━━━ LISTED ENTRIES ━━━

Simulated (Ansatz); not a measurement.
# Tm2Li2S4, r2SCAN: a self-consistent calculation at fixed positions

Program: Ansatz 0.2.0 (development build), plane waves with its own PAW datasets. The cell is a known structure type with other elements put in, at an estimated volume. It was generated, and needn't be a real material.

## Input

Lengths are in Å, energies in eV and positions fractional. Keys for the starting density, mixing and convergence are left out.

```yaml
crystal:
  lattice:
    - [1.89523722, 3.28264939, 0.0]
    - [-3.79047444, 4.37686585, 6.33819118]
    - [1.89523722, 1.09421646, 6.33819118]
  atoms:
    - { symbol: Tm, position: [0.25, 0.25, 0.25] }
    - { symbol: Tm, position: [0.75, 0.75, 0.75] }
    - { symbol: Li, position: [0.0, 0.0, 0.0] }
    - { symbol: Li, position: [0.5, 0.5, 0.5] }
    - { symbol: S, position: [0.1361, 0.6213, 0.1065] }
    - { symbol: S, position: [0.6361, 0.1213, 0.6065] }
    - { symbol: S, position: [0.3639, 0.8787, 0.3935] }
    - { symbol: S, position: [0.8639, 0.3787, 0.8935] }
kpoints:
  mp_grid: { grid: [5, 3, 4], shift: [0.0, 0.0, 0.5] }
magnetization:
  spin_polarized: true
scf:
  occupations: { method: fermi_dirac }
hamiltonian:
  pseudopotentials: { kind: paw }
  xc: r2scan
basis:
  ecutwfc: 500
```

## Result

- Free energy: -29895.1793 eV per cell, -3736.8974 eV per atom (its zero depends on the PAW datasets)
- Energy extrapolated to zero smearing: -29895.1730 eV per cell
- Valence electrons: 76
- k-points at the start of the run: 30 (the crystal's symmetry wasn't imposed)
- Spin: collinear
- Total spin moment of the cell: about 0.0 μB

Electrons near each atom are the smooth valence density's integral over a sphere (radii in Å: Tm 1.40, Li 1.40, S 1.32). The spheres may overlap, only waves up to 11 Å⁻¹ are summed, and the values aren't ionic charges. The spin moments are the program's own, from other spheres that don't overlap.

━━━

__WORK TASK__.
Give back the records word for word. Start at the first line, end at the line containing "# Tm2Li2S4, r2SCAN: a", and include both.

__YOUR RESPONSE__.
Simulated (Ansatz); not a measurement.
# Tm2Li2S4, r2SCAN: a self-consistent calculation at fixed positions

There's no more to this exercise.